§ **Data supplied**

# # # # # # #

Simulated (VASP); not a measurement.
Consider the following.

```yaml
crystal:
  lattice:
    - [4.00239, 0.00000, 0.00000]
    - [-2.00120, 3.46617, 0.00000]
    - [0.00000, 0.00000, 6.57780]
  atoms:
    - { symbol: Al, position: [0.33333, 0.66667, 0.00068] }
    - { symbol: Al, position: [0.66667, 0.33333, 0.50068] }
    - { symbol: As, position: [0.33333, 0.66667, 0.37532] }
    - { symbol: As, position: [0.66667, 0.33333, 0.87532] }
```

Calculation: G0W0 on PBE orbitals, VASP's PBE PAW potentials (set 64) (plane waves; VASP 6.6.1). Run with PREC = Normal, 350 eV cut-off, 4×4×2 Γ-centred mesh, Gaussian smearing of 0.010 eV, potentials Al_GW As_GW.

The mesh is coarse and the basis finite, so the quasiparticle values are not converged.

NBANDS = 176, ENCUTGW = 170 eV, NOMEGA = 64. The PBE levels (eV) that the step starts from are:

# # # # # # #

§ **Work order**
What you give back should be only the lines of the records above, starting at the line with "Calculation: G0W0 on" and ending at the line with "The mesh is", restated word for word.

§ **Your response**
Calculation: G0W0 on PBE orbitals, VASP's PBE PAW potentials (set 64) (plane waves; VASP 6.6.1). Run with PREC = Normal, 350 eV cut-off, 4×4×2 Γ-centred mesh, Gaussian smearing of 0.010 eV, potentials Al_GW As_GW.

The mesh is coarse and the basis finite, so the quasiparticle values are not converged.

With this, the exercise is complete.